**ACTIVITY**
Write the listing out again in full. Every character must match.

**RECORDS SUPPLIED**
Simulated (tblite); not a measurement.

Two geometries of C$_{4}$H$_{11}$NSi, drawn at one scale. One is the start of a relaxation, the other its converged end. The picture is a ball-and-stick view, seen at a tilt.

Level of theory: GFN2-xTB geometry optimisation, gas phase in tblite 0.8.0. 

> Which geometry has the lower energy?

**EXERCISE RESPONSE**
Simulated (tblite); not a measurement.

Two geometries of C$_{4}$H$_{11}$NSi, drawn at one scale. One is the start of a relaxation, the other its converged end. The picture is a ball-and-stick view, seen at a tilt.

Level of theory: GFN2-xTB geometry optimisation, gas phase in tblite 0.8.0. 

> Which geometry has the lower energy?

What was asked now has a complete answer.